**EXERCISE**
Give every line of the listing word for word, beginning at the first and including the line with "to begin with**" as the last.

-=-=-=-=-

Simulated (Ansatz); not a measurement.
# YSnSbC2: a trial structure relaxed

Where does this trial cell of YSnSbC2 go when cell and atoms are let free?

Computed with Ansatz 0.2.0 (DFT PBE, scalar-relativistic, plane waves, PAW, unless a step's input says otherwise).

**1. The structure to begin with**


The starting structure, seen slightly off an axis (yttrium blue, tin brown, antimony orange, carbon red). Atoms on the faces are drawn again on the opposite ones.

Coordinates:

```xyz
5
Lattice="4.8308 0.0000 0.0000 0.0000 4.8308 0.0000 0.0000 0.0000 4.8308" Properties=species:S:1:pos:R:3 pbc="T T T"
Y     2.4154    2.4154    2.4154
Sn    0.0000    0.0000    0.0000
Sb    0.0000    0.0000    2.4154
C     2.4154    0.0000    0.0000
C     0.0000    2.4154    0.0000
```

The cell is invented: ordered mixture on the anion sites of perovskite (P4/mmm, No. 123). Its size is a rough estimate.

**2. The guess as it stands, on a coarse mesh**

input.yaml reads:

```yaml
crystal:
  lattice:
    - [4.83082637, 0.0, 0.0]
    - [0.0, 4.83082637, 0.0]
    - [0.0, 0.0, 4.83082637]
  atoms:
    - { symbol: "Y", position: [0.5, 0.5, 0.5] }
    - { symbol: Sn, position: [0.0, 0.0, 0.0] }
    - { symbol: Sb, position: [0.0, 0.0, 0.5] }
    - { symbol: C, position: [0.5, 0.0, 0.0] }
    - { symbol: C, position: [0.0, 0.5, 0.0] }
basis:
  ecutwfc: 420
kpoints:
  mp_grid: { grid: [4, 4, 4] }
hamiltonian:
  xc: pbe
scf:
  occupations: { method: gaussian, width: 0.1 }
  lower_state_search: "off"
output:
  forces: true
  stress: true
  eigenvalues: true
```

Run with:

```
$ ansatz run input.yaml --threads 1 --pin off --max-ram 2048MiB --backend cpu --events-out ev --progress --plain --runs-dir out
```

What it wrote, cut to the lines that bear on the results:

-=-=-=-=-

**EXERCISE OUTPUT**
Simulated (Ansatz); not a measurement.
# YSnSbC2: a trial structure relaxed

Where does this trial cell of YSnSbC2 go when cell and atoms are let free?

Computed with Ansatz 0.2.0 (DFT PBE, scalar-relativistic, plane waves, PAW, unless a step's input says otherwise).

**1. The structure to begin with**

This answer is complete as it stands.